● **Work request**:
Please write each entry out again exactly as shown.

==========

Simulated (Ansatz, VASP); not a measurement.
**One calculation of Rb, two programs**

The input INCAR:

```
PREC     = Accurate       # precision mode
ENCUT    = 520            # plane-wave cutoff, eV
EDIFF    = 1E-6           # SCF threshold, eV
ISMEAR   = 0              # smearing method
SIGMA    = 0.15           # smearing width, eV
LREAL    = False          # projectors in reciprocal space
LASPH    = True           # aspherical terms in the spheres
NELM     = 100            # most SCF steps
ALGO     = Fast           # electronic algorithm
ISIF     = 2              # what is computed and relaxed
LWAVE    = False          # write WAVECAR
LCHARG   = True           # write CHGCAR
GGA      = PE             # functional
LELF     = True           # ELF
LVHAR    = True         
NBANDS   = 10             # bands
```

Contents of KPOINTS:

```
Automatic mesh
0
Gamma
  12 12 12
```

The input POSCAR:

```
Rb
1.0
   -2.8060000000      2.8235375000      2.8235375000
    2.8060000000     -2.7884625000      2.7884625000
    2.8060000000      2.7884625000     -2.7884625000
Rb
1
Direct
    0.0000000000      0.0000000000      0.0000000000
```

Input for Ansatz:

==========

● **Response box**:
Simulated (Ansatz, VASP); not a measurement.
**One calculation of Rb, two programs**

The input INCAR:

```
PREC     = Accurate       # precision mode
ENCUT    = 520            # plane-wave cutoff, eV
EDIFF    = 1E-6           # SCF threshold, eV
ISMEAR   = 0              # smearing method
SIGMA    = 0.15           # smearing width, eV
LREAL    = False          # projectors in reciprocal space
LASPH    = True           # aspherical terms in the spheres
NELM     = 100            # most SCF steps
ALGO     = Fast           # electronic algorithm
ISIF     = 2              # what is computed and relaxed
LWAVE    = False          # write WAVECAR
LCHARG   = True           # write CHGCAR
GGA      = PE             # functional
LELF     = True           # ELF
LVHAR    = True         
NBANDS   = 10             # bands
```

Contents of KPOINTS:

```
Automatic mesh
0
Gamma
  12 12 12
```

The input POSCAR:

```
Rb
1.0
   -2.8060000000      2.8235375000      2.8235375000
    2.8060000000     -2.7884625000      2.7884625000
    2.8060000000      2.7884625000     -2.7884625000
Rb
1
Direct
    0.0000000000      0.0000000000      0.0000000000
```

Input for Ansatz:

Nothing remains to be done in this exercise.